## TASK ITEM
Extract every line of the material below and reproduce it faithfully.

——

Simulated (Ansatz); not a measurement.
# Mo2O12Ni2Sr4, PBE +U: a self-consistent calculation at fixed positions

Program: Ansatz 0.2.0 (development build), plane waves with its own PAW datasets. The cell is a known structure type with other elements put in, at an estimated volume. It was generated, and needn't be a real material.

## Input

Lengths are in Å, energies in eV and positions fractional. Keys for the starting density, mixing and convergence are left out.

——

## ANSWER SECTION
Simulated (Ansatz); not a measurement.
# Mo2O12Ni2Sr4, PBE +U: a self-consistent calculation at fixed positions

Program: Ansatz 0.2.0 (development build), plane waves with its own PAW datasets. The cell is a known structure type with other elements put in, at an estimated volume. It was generated, and needn't be a real material.

## Input

Lengths are in Å, energies in eV and positions fractional. Keys for the starting density, mixing and convergence are left out.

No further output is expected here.